### [INFORMATION SHOWN]
■ ■ ■ ■ ■
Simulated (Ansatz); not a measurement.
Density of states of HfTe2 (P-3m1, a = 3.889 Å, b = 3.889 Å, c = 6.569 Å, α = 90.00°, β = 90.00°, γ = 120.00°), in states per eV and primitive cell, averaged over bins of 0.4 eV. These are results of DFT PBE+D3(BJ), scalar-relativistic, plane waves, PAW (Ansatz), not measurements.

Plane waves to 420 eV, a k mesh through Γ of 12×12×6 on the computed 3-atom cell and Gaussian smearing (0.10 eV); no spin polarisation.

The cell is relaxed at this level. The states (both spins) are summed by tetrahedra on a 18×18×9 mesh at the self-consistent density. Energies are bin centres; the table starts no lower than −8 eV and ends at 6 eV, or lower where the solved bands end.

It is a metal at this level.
■ ■ ■ ■ ■

### [REQUIREMENT]
From the entries above, print the lines beginning at the one with "Density of states" and stopping after the one with "The cell is", exactly as written and with nothing else.

### [ANSWER SPACE]
Density of states of HfTe2 (P-3m1, a = 3.889 Å, b = 3.889 Å, c = 6.569 Å, α = 90.00°, β = 90.00°, γ = 120.00°), in states per eV and primitive cell, averaged over bins of 0.4 eV. These are results of DFT PBE+D3(BJ), scalar-relativistic, plane waves, PAW (Ansatz), not measurements.

Plane waves to 420 eV, a k mesh through Γ of 12×12×6 on the computed 3-atom cell and Gaussian smearing (0.10 eV); no spin polarisation.

The cell is relaxed at this level. The states (both spins) are summed by tetrahedra on a 18×18×9 mesh at the self-consistent density. Energies are bin centres; the table starts no lower than −8 eV and ends at 6 eV, or lower where the solved bands end.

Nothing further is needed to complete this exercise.